_Activity_
In your answer, print every record exactly as it is written.

_Material shown_
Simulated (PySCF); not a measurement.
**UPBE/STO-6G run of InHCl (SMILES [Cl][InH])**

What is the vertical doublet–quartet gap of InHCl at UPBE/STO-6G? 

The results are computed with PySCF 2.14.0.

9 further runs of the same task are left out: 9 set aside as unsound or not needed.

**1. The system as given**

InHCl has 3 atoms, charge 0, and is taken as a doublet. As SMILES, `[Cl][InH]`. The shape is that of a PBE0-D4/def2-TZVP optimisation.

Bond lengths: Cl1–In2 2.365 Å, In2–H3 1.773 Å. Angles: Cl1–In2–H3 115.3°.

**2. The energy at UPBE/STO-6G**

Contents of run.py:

_Task output_
Simulated (PySCF); not a measurement.
**UPBE/STO-6G run of InHCl (SMILES [Cl][InH])**

What is the vertical doublet–quartet gap of InHCl at UPBE/STO-6G? 

The results are computed with PySCF 2.14.0.

9 further runs of the same task are left out: 9 set aside as unsound or not needed.

**1. The system as given**

InHCl has 3 atoms, charge 0, and is taken as a doublet. As SMILES, `[Cl][InH]`. The shape is that of a PBE0-D4/def2-TZVP optimisation.

Bond lengths: Cl1–In2 2.365 Å, In2–H3 1.773 Å. Angles: Cl1–In2–H3 115.3°.

**2. The energy at UPBE/STO-6G**

Contents of run.py:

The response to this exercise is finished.